Copy every line below exactly.

%%

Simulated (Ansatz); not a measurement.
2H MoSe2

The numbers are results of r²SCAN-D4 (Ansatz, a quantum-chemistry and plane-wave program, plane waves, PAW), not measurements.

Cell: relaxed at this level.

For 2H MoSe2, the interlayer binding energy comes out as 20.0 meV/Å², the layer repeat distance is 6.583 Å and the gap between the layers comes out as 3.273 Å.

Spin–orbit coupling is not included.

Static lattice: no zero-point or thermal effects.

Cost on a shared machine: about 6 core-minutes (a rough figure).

%%

**Task solution:**
Simulated (Ansatz); not a measurement.
2H MoSe2

The numbers are results of r²SCAN-D4 (Ansatz, a quantum-chemistry and plane-wave program, plane waves, PAW), not measurements.

Cell: relaxed at this level.

For 2H MoSe2, the interlayer binding energy comes out as 20.0 meV/Å², the layer repeat distance is 6.583 Å and the gap between the layers comes out as 3.273 Å.

Spin–orbit coupling is not included.

Static lattice: no zero-point or thermal effects.

Cost on a shared machine: about 6 core-minutes (a rough figure).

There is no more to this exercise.